▶

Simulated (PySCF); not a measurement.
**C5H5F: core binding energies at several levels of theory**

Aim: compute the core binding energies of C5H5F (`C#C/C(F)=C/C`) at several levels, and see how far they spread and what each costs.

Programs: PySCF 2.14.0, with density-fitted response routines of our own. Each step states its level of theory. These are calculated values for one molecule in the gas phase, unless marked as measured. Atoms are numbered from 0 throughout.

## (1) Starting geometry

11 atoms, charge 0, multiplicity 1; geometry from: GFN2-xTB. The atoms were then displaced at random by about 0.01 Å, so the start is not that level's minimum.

◀

## Assignment
Once the records end, copy them all again exactly.

## Task answer
Simulated (PySCF); not a measurement.
**C5H5F: core binding energies at several levels of theory**

Aim: compute the core binding energies of C5H5F (`C#C/C(F)=C/C`) at several levels, and see how far they spread and what each costs.

Programs: PySCF 2.14.0, with density-fitted response routines of our own. Each step states its level of theory. These are calculated values for one molecule in the gas phase, unless marked as measured. Atoms are numbered from 0 throughout.

## (1) Starting geometry

11 atoms, charge 0, multiplicity 1; geometry from: GFN2-xTB. The atoms were then displaced at random by about 0.01 Å, so the start is not that level's minimum.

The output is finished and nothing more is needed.